● BRIEF:
Starting with the line containing "O 7 | 5.55 |" and going on through the line containing "Å | Re | Im |", return the lines of the data below exactly, and only those.

● DATA FOR ANALYSIS:
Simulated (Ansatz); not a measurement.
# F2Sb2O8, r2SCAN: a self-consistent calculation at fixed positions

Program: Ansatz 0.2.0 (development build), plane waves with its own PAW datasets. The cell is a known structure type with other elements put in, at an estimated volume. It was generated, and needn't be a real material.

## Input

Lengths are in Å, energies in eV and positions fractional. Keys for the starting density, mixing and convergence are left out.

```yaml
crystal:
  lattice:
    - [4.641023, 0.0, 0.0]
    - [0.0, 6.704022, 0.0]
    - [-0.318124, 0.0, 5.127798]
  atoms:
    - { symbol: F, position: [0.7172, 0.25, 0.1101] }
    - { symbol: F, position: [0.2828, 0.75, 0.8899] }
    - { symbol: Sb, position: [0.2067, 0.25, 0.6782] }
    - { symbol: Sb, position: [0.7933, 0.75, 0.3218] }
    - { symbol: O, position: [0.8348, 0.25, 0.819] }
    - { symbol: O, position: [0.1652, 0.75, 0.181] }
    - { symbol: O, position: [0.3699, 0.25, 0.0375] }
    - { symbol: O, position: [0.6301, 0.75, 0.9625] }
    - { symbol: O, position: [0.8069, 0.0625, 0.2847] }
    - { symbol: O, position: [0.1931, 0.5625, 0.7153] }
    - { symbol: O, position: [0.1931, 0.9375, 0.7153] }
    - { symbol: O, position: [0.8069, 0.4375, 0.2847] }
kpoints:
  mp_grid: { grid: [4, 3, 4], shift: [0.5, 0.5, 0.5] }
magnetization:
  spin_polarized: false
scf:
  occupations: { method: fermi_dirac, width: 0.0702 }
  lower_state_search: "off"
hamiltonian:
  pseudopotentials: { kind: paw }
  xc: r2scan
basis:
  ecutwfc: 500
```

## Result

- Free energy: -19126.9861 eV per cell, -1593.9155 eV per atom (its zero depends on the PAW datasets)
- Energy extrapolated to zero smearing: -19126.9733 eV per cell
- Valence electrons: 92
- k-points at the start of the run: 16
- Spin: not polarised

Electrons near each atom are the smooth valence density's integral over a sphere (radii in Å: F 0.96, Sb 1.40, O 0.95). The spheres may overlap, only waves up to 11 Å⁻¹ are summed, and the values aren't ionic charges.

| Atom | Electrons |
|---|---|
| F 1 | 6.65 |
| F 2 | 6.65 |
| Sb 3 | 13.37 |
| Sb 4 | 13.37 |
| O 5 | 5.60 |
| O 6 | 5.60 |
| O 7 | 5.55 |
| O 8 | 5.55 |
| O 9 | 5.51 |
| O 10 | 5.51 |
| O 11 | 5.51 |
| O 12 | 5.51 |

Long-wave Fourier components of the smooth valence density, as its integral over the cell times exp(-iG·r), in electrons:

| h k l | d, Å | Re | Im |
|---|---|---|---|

● YOUR SOLUTION:
| O 7 | 5.55 |
| O 8 | 5.55 |
| O 9 | 5.51 |
| O 10 | 5.51 |
| O 11 | 5.51 |
| O 12 | 5.51 |

Long-wave Fourier components of the smooth valence density, as its integral over the cell times exp(-iG·r), in electrons:

| h k l | d, Å | Re | Im |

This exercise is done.